++++++

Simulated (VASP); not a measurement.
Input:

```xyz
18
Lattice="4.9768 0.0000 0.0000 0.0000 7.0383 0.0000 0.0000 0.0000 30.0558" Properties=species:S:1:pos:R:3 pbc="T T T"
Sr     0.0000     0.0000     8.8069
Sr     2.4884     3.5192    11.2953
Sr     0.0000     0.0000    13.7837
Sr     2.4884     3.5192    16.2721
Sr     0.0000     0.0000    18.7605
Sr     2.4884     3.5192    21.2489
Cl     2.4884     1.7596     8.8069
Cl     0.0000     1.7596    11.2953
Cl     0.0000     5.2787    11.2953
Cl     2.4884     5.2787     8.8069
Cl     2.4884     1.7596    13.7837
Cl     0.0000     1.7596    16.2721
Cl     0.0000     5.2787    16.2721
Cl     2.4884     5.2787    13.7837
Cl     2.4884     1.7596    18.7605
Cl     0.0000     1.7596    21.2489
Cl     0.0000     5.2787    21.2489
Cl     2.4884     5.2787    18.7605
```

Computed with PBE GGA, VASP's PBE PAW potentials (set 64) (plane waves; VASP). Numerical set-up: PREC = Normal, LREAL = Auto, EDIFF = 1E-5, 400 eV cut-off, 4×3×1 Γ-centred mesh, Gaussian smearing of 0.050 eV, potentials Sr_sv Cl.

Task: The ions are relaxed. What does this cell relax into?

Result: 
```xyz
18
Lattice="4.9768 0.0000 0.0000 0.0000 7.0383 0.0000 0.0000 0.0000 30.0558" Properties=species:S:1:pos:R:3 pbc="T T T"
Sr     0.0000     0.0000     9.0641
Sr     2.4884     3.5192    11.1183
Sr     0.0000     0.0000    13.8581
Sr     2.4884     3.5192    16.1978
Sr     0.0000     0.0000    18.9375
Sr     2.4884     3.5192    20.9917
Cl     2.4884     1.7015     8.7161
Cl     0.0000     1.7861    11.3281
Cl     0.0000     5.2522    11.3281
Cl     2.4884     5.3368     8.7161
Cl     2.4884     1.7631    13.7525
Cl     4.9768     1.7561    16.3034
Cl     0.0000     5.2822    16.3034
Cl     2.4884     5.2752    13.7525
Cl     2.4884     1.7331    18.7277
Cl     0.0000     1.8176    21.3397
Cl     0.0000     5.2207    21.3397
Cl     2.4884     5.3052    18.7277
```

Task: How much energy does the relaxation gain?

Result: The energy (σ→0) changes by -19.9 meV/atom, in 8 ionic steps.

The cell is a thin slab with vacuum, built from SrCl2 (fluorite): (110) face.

++++++

* _Work request_: Word for word, repeat the data from its first line through the line with "Result: The energy", including both of those lines and no others.

* _Your response_:
Simulated (VASP); not a measurement.
Input:

```xyz
18
Lattice="4.9768 0.0000 0.0000 0.0000 7.0383 0.0000 0.0000 0.0000 30.0558" Properties=species:S:1:pos:R:3 pbc="T T T"
Sr     0.0000     0.0000     8.8069
Sr     2.4884     3.5192    11.2953
Sr     0.0000     0.0000    13.7837
Sr     2.4884     3.5192    16.2721
Sr     0.0000     0.0000    18.7605
Sr     2.4884     3.5192    21.2489
Cl     2.4884     1.7596     8.8069
Cl     0.0000     1.7596    11.2953
Cl     0.0000     5.2787    11.2953
Cl     2.4884     5.2787     8.8069
Cl     2.4884     1.7596    13.7837
Cl     0.0000     1.7596    16.2721
Cl     0.0000     5.2787    16.2721
Cl     2.4884     5.2787    13.7837
Cl     2.4884     1.7596    18.7605
Cl     0.0000     1.7596    21.2489
Cl     0.0000     5.2787    21.2489
Cl     2.4884     5.2787    18.7605
```

Computed with PBE GGA, VASP's PBE PAW potentials (set 64) (plane waves; VASP). Numerical set-up: PREC = Normal, LREAL = Auto, EDIFF = 1E-5, 400 eV cut-off, 4×3×1 Γ-centred mesh, Gaussian smearing of 0.050 eV, potentials Sr_sv Cl.

Task: The ions are relaxed. What does this cell relax into?

Result: 
```xyz
18
Lattice="4.9768 0.0000 0.0000 0.0000 7.0383 0.0000 0.0000 0.0000 30.0558" Properties=species:S:1:pos:R:3 pbc="T T T"
Sr     0.0000     0.0000     9.0641
Sr     2.4884     3.5192    11.1183
Sr     0.0000     0.0000    13.8581
Sr     2.4884     3.5192    16.1978
Sr     0.0000     0.0000    18.9375
Sr     2.4884     3.5192    20.9917
Cl     2.4884     1.7015     8.7161
Cl     0.0000     1.7861    11.3281
Cl     0.0000     5.2522    11.3281
Cl     2.4884     5.3368     8.7161
Cl     2.4884     1.7631    13.7525
Cl     4.9768     1.7561    16.3034
Cl     0.0000     5.2822    16.3034
Cl     2.4884     5.2752    13.7525
Cl     2.4884     1.7331    18.7277
Cl     0.0000     1.8176    21.3397
Cl     0.0000     5.2207    21.3397
Cl     2.4884     5.3052    18.7277
```

Task: How much energy does the relaxation gain?

Result: The energy (σ→0) changes by -19.9 meV/atom, in 8 ionic steps.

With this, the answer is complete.